## Exercise
Each line below from the one containing "Space group Pm-3m" through the one containing "0.6602 | 0.2500 |" should be output exactly as it stands, and no other line should appear.

## Records supplied
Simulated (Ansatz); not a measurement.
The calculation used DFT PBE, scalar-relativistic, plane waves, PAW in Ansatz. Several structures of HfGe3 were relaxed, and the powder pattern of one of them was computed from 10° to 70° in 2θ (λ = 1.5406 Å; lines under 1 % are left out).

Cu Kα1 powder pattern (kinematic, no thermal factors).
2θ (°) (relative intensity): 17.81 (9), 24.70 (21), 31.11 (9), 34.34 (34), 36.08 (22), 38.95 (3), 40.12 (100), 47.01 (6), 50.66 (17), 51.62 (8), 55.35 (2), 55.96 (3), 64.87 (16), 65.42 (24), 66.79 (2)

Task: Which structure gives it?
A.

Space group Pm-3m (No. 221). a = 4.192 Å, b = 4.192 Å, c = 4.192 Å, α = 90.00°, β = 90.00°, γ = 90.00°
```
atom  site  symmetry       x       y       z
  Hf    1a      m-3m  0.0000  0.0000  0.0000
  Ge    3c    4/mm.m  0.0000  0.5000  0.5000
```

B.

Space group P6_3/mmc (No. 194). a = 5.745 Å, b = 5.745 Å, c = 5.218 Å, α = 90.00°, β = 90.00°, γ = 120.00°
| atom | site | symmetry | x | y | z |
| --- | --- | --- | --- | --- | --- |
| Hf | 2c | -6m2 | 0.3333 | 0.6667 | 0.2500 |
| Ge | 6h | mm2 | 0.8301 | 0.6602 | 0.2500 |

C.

## Written response
Space group Pm-3m (No. 221). a = 4.192 Å, b = 4.192 Å, c = 4.192 Å, α = 90.00°, β = 90.00°, γ = 90.00°
```
atom  site  symmetry       x       y       z
  Hf    1a      m-3m  0.0000  0.0000  0.0000
  Ge    3c    4/mm.m  0.0000  0.5000  0.5000
```

B.

Space group P6_3/mmc (No. 194). a = 5.745 Å, b = 5.745 Å, c = 5.218 Å, α = 90.00°, β = 90.00°, γ = 120.00°
| atom | site | symmetry | x | y | z |
| --- | --- | --- | --- | --- | --- |
| Hf | 2c | -6m2 | 0.3333 | 0.6667 | 0.2500 |
| Ge | 6h | mm2 | 0.8301 | 0.6602 | 0.2500 |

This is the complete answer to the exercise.